- **ACTIVITY**
Look through the data below and extract, unchanged, the lines from the one that contains "Question: What does" to the one that contains "The PBE relaxation", both included.

(GIVEN RECORDS Opens)

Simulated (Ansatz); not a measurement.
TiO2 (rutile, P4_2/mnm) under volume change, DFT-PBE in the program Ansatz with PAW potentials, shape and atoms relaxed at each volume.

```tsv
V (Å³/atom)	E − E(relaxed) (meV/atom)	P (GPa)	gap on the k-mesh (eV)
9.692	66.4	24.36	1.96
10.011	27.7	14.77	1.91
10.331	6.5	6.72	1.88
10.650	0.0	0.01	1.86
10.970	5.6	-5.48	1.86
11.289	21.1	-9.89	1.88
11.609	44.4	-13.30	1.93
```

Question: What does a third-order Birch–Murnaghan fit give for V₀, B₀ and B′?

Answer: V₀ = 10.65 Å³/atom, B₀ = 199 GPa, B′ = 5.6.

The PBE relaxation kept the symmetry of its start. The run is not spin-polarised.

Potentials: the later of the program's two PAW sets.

(GIVEN RECORDS Closes)

- **RESULT**
Question: What does a third-order Birch–Murnaghan fit give for V₀, B₀ and B′?

Answer: V₀ = 10.65 Å³/atom, B₀ = 199 GPa, B′ = 5.6.

The PBE relaxation kept the symmetry of its start. The run is not spin-polarised.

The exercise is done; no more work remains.